*Entries shown*.
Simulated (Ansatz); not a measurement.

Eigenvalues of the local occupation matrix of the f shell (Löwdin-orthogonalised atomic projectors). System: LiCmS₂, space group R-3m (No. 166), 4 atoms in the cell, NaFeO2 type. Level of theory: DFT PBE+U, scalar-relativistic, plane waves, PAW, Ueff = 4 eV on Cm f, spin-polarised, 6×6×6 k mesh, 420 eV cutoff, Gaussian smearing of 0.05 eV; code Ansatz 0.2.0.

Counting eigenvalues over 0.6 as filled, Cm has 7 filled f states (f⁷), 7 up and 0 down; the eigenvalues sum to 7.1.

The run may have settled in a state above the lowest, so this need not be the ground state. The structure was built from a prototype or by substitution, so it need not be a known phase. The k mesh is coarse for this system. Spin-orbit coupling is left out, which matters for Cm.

*Assignment*. The line with "Counting eigenvalues over" marks the end; reproduce exactly every line from the start of the entries up to it, that line included.

*Task solution*.
Simulated (Ansatz); not a measurement.

Eigenvalues of the local occupation matrix of the f shell (Löwdin-orthogonalised atomic projectors). System: LiCmS₂, space group R-3m (No. 166), 4 atoms in the cell, NaFeO2 type. Level of theory: DFT PBE+U, scalar-relativistic, plane waves, PAW, Ueff = 4 eV on Cm f, spin-polarised, 6×6×6 k mesh, 420 eV cutoff, Gaussian smearing of 0.05 eV; code Ansatz 0.2.0.

Counting eigenvalues over 0.6 as filled, Cm has 7 filled f states (f⁷), 7 up and 0 down; the eigenvalues sum to 7.1.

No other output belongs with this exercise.